**Work order:**
An identical copy of all records below is to be written out.

=== Supplied information ===

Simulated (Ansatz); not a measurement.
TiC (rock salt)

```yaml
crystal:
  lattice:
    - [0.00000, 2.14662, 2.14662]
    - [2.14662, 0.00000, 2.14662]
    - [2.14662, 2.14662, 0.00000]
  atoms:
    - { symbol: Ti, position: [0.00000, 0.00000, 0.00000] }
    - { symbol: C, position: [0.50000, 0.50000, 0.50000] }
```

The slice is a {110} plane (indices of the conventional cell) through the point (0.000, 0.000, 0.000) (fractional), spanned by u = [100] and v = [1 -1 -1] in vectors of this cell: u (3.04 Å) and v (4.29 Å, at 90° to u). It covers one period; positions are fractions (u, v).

===

**Exercise answer:**
Simulated (Ansatz); not a measurement.
TiC (rock salt)

```yaml
crystal:
  lattice:
    - [0.00000, 2.14662, 2.14662]
    - [2.14662, 0.00000, 2.14662]
    - [2.14662, 2.14662, 0.00000]
  atoms:
    - { symbol: Ti, position: [0.00000, 0.00000, 0.00000] }
    - { symbol: C, position: [0.50000, 0.50000, 0.50000] }
```

The slice is a {110} plane (indices of the conventional cell) through the point (0.000, 0.000, 0.000) (fractional), spanned by u = [100] and v = [1 -1 -1] in vectors of this cell: u (3.04 Å) and v (4.29 Å, at 90° to u). It covers one period; positions are fractions (u, v).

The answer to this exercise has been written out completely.